---+---
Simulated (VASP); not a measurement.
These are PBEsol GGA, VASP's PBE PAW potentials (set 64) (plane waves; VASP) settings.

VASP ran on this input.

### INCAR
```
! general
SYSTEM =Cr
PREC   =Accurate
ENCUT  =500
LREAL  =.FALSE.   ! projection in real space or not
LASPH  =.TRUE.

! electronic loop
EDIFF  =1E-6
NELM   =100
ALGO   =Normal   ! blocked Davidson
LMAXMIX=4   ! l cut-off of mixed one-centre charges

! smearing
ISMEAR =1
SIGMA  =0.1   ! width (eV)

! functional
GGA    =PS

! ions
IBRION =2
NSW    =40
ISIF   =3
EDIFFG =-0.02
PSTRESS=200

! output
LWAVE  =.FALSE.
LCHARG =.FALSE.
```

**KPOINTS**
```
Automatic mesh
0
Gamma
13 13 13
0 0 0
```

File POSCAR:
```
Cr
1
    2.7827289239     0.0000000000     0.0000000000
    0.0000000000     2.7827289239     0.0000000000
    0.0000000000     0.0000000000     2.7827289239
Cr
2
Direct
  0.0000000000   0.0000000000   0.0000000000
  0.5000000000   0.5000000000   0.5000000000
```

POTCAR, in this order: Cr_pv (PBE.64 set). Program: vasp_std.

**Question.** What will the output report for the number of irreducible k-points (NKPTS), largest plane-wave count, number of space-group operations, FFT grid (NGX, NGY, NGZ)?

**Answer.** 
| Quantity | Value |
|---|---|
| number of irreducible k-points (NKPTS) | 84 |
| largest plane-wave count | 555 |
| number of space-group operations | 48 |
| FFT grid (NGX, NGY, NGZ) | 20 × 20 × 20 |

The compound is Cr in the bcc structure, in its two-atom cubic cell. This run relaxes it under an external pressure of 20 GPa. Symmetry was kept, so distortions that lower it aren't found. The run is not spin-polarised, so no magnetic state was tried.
---+---

--- WORK REQUEST ---
Beginning with the very first line of the material, please return exactly each line down to and including the one with "20 × 20 × 20 |".

--- WRITTEN ANSWER ---
Simulated (VASP); not a measurement.
These are PBEsol GGA, VASP's PBE PAW potentials (set 64) (plane waves; VASP) settings.

VASP ran on this input.

### INCAR
```
! general
SYSTEM =Cr
PREC   =Accurate
ENCUT  =500
LREAL  =.FALSE.   ! projection in real space or not
LASPH  =.TRUE.

! electronic loop
EDIFF  =1E-6
NELM   =100
ALGO   =Normal   ! blocked Davidson
LMAXMIX=4   ! l cut-off of mixed one-centre charges

! smearing
ISMEAR =1
SIGMA  =0.1   ! width (eV)

! functional
GGA    =PS

! ions
IBRION =2
NSW    =40
ISIF   =3
EDIFFG =-0.02
PSTRESS=200

! output
LWAVE  =.FALSE.
LCHARG =.FALSE.
```

**KPOINTS**
```
Automatic mesh
0
Gamma
13 13 13
0 0 0
```

File POSCAR:
```
Cr
1
    2.7827289239     0.0000000000     0.0000000000
    0.0000000000     2.7827289239     0.0000000000
    0.0000000000     0.0000000000     2.7827289239
Cr
2
Direct
  0.0000000000   0.0000000000   0.0000000000
  0.5000000000   0.5000000000   0.5000000000
```

POTCAR, in this order: Cr_pv (PBE.64 set). Program: vasp_std.

**Question.** What will the output report for the number of irreducible k-points (NKPTS), largest plane-wave count, number of space-group operations, FFT grid (NGX, NGY, NGZ)?

**Answer.** 
| Quantity | Value |
|---|---|
| number of irreducible k-points (NKPTS) | 84 |
| largest plane-wave count | 555 |
| number of space-group operations | 48 |
| FFT grid (NGX, NGY, NGZ) | 20 × 20 × 20 |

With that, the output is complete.